Listed entries:
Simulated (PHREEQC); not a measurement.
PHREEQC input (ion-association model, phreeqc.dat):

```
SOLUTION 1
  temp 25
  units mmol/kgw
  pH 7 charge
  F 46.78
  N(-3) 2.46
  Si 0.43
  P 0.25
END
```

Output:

Assigned task: Produce an exact copy of every entry above.

Exercise response:
Simulated (PHREEQC); not a measurement.
PHREEQC input (ion-association model, phreeqc.dat):

```
SOLUTION 1
  temp 25
  units mmol/kgw
  pH 7 charge
  F 46.78
  N(-3) 2.46
  Si 0.43
  P 0.25
END
```

Output:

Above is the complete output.